◆ Work order
Below are the records; repeat them in full, exactly.

◆ Excerpted records
......

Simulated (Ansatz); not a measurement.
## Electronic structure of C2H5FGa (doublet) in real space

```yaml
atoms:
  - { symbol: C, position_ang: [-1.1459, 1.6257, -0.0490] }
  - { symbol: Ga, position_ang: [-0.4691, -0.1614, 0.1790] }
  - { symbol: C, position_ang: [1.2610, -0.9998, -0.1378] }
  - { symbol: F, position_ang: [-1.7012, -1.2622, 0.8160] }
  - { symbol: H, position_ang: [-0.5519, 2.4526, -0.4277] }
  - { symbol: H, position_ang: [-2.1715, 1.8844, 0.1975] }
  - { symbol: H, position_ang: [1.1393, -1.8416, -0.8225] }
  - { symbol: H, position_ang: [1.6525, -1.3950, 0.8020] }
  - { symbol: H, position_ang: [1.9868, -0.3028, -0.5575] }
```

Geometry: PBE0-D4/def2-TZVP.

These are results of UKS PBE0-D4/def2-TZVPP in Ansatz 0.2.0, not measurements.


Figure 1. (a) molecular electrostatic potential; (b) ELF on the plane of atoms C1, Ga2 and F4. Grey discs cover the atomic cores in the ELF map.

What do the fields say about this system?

......

◆ Exercise response
Simulated (Ansatz); not a measurement.
## Electronic structure of C2H5FGa (doublet) in real space

```yaml
atoms:
  - { symbol: C, position_ang: [-1.1459, 1.6257, -0.0490] }
  - { symbol: Ga, position_ang: [-0.4691, -0.1614, 0.1790] }
  - { symbol: C, position_ang: [1.2610, -0.9998, -0.1378] }
  - { symbol: F, position_ang: [-1.7012, -1.2622, 0.8160] }
  - { symbol: H, position_ang: [-0.5519, 2.4526, -0.4277] }
  - { symbol: H, position_ang: [-2.1715, 1.8844, 0.1975] }
  - { symbol: H, position_ang: [1.1393, -1.8416, -0.8225] }
  - { symbol: H, position_ang: [1.6525, -1.3950, 0.8020] }
  - { symbol: H, position_ang: [1.9868, -0.3028, -0.5575] }
```

Geometry: PBE0-D4/def2-TZVP.

These are results of UKS PBE0-D4/def2-TZVPP in Ansatz 0.2.0, not measurements.


Figure 1. (a) molecular electrostatic potential; (b) ELF on the plane of atoms C1, Ga2 and F4. Grey discs cover the atomic cores in the ELF map.

What do the fields say about this system?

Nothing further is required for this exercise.